WORK TASK: A verbatim reproduction of the lines below, from the line containing "- Free energy: -48682.4474" through the line containing "3 | 18.09 |", both ends included, is the whole required output.

↓↓↓
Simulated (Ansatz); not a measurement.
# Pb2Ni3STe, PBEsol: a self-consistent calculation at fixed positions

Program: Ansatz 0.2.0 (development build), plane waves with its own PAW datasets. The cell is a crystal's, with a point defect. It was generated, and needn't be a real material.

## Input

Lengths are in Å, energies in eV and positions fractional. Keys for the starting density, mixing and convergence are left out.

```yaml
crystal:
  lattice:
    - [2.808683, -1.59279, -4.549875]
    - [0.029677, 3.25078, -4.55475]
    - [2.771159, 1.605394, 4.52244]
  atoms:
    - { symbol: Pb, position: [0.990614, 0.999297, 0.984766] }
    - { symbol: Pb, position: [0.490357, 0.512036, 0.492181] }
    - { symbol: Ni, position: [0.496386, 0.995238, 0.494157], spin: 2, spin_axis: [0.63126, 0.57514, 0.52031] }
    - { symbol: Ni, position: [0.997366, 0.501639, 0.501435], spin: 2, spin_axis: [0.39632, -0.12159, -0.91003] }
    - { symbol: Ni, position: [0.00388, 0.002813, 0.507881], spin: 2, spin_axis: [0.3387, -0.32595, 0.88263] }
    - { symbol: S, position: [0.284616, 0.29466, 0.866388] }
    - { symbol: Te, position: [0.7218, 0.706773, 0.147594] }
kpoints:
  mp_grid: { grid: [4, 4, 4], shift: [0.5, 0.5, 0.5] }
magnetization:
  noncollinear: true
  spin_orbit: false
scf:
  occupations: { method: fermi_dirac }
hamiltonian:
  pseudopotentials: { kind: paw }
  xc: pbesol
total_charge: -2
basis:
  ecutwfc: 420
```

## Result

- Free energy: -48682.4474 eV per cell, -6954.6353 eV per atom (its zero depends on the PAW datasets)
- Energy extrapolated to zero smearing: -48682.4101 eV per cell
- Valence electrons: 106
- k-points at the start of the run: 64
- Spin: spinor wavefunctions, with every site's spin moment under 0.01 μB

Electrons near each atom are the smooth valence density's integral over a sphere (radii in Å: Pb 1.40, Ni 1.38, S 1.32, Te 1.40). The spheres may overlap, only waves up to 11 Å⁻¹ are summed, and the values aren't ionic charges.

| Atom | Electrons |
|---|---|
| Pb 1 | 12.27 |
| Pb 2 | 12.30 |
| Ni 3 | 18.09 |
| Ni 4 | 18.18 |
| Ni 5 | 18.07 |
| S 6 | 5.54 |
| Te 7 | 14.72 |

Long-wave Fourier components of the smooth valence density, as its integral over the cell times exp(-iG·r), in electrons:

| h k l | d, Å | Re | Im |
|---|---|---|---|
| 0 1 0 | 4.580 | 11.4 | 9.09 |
↑↑↑

REPLY:
- Free energy: -48682.4474 eV per cell, -6954.6353 eV per atom (its zero depends on the PAW datasets)
- Energy extrapolated to zero smearing: -48682.4101 eV per cell
- Valence electrons: 106
- k-points at the start of the run: 64
- Spin: spinor wavefunctions, with every site's spin moment under 0.01 μB

Electrons near each atom are the smooth valence density's integral over a sphere (radii in Å: Pb 1.40, Ni 1.38, S 1.32, Te 1.40). The spheres may overlap, only waves up to 11 Å⁻¹ are summed, and the values aren't ionic charges.

| Atom | Electrons |
|---|---|
| Pb 1 | 12.27 |
| Pb 2 | 12.30 |
| Ni 3 | 18.09 |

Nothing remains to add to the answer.